Required action: Up to and including the line with "### Step 2. Geometry, LDA", output the records exactly as they appear.

Source material:
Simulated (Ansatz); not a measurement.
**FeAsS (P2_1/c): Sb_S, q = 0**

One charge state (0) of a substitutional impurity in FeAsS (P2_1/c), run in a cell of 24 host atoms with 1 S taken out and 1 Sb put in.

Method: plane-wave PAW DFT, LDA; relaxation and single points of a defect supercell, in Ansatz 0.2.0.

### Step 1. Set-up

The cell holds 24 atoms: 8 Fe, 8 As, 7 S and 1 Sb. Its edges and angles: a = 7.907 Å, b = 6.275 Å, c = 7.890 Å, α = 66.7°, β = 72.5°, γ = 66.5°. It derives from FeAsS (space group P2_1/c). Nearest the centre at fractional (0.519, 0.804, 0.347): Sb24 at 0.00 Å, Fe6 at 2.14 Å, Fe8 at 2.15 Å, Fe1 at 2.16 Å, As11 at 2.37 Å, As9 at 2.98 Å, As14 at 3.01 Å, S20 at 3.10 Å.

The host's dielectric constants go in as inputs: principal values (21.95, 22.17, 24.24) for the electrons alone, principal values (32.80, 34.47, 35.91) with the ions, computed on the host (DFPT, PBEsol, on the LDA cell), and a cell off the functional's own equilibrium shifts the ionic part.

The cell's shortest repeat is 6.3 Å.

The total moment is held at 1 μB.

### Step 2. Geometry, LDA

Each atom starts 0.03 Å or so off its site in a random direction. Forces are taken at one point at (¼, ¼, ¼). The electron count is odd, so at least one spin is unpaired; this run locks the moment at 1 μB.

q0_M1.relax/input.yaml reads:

Task output:
Simulated (Ansatz); not a measurement.
**FeAsS (P2_1/c): Sb_S, q = 0**

One charge state (0) of a substitutional impurity in FeAsS (P2_1/c), run in a cell of 24 host atoms with 1 S taken out and 1 Sb put in.

Method: plane-wave PAW DFT, LDA; relaxation and single points of a defect supercell, in Ansatz 0.2.0.

### Step 1. Set-up

The cell holds 24 atoms: 8 Fe, 8 As, 7 S and 1 Sb. Its edges and angles: a = 7.907 Å, b = 6.275 Å, c = 7.890 Å, α = 66.7°, β = 72.5°, γ = 66.5°. It derives from FeAsS (space group P2_1/c). Nearest the centre at fractional (0.519, 0.804, 0.347): Sb24 at 0.00 Å, Fe6 at 2.14 Å, Fe8 at 2.15 Å, Fe1 at 2.16 Å, As11 at 2.37 Å, As9 at 2.98 Å, As14 at 3.01 Å, S20 at 3.10 Å.

The host's dielectric constants go in as inputs: principal values (21.95, 22.17, 24.24) for the electrons alone, principal values (32.80, 34.47, 35.91) with the ions, computed on the host (DFPT, PBEsol, on the LDA cell), and a cell off the functional's own equilibrium shifts the ionic part.

The cell's shortest repeat is 6.3 Å.

The total moment is held at 1 μB.

### Step 2. Geometry, LDA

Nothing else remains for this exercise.